## Work instruction
Give the data again exactly, stopping after the "Levels (all Ansatz, an" line.

## Extracted information
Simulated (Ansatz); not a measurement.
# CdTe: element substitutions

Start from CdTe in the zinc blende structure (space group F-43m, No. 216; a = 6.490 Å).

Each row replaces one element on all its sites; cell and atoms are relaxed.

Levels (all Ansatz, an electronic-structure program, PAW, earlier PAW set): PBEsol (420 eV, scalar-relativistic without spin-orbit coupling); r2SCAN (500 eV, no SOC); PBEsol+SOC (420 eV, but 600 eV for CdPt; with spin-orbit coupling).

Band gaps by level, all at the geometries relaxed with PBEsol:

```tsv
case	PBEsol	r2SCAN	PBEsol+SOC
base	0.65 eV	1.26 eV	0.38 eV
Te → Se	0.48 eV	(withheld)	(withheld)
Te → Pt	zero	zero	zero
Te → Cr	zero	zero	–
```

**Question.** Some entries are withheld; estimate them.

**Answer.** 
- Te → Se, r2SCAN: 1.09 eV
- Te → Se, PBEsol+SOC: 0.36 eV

## Response box
Simulated (Ansatz); not a measurement.
# CdTe: element substitutions

Start from CdTe in the zinc blende structure (space group F-43m, No. 216; a = 6.490 Å).

Each row replaces one element on all its sites; cell and atoms are relaxed.

Levels (all Ansatz, an electronic-structure program, PAW, earlier PAW set): PBEsol (420 eV, scalar-relativistic without spin-orbit coupling); r2SCAN (500 eV, no SOC); PBEsol+SOC (420 eV, but 600 eV for CdPt; with spin-orbit coupling).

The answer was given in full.